Input data
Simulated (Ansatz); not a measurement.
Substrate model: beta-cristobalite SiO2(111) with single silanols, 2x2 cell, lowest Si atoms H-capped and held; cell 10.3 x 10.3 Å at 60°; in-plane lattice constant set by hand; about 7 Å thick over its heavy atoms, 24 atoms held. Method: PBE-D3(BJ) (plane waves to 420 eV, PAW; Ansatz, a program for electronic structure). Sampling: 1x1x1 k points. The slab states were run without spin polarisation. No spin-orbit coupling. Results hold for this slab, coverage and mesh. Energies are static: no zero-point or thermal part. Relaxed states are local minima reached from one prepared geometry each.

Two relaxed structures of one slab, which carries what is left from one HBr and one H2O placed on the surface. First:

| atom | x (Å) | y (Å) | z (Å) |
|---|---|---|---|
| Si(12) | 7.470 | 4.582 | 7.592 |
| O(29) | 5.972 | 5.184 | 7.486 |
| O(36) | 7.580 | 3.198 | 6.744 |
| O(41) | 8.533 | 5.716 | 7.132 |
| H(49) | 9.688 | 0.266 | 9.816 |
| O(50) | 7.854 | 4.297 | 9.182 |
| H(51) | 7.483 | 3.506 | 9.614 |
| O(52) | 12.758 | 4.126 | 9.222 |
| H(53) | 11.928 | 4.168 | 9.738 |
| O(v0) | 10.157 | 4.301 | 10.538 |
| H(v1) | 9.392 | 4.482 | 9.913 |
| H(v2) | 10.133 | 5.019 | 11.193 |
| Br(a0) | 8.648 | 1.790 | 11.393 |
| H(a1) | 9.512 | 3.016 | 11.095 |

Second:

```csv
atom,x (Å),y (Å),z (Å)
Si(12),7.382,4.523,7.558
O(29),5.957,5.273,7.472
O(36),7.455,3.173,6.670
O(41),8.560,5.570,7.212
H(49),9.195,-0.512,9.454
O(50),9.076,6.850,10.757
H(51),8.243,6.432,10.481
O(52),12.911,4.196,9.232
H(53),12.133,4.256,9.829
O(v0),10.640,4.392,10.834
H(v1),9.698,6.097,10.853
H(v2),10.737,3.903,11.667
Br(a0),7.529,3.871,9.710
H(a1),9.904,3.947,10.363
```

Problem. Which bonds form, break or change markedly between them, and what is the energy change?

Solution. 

Work order
When you reach the line that contains "Problem. Which bonds", stop; that line and every line before it, from the very first line of the data, should be restated word for word.

Answer space
Simulated (Ansatz); not a measurement.
Substrate model: beta-cristobalite SiO2(111) with single silanols, 2x2 cell, lowest Si atoms H-capped and held; cell 10.3 x 10.3 Å at 60°; in-plane lattice constant set by hand; about 7 Å thick over its heavy atoms, 24 atoms held. Method: PBE-D3(BJ) (plane waves to 420 eV, PAW; Ansatz, a program for electronic structure). Sampling: 1x1x1 k points. The slab states were run without spin polarisation. No spin-orbit coupling. Results hold for this slab, coverage and mesh. Energies are static: no zero-point or thermal part. Relaxed states are local minima reached from one prepared geometry each.

Two relaxed structures of one slab, which carries what is left from one HBr and one H2O placed on the surface. First:

| atom | x (Å) | y (Å) | z (Å) |
|---|---|---|---|
| Si(12) | 7.470 | 4.582 | 7.592 |
| O(29) | 5.972 | 5.184 | 7.486 |
| O(36) | 7.580 | 3.198 | 6.744 |
| O(41) | 8.533 | 5.716 | 7.132 |
| H(49) | 9.688 | 0.266 | 9.816 |
| O(50) | 7.854 | 4.297 | 9.182 |
| H(51) | 7.483 | 3.506 | 9.614 |
| O(52) | 12.758 | 4.126 | 9.222 |
| H(53) | 11.928 | 4.168 | 9.738 |
| O(v0) | 10.157 | 4.301 | 10.538 |
| H(v1) | 9.392 | 4.482 | 9.913 |
| H(v2) | 10.133 | 5.019 | 11.193 |
| Br(a0) | 8.648 | 1.790 | 11.393 |
| H(a1) | 9.512 | 3.016 | 11.095 |

Second:

```csv
atom,x (Å),y (Å),z (Å)
Si(12),7.382,4.523,7.558
O(29),5.957,5.273,7.472
O(36),7.455,3.173,6.670
O(41),8.560,5.570,7.212
H(49),9.195,-0.512,9.454
O(50),9.076,6.850,10.757
H(51),8.243,6.432,10.481
O(52),12.911,4.196,9.232
H(53),12.133,4.256,9.829
O(v0),10.640,4.392,10.834
H(v1),9.698,6.097,10.853
H(v2),10.737,3.903,11.667
Br(a0),7.529,3.871,9.710
H(a1),9.904,3.947,10.363
```

Problem. Which bonds form, break or change markedly between them, and what is the energy change?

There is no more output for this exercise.